* Task item
Reproduce only the top of the records, down to and including the line containing "The run: single-point".

--
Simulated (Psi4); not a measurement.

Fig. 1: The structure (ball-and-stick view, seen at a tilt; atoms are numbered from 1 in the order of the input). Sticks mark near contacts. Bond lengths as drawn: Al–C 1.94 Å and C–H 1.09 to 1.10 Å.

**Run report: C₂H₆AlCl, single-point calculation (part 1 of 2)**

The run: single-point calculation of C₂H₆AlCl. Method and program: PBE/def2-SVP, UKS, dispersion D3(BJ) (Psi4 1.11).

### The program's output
--

* Result
Simulated (Psi4); not a measurement.

Fig. 1: The structure (ball-and-stick view, seen at a tilt; atoms are numbered from 1 in the order of the input). Sticks mark near contacts. Bond lengths as drawn: Al–C 1.94 Å and C–H 1.09 to 1.10 Å.

**Run report: C₂H₆AlCl, single-point calculation (part 1 of 2)**

The run: single-point calculation of C₂H₆AlCl. Method and program: PBE/def2-SVP, UKS, dispersion D3(BJ) (Psi4 1.11).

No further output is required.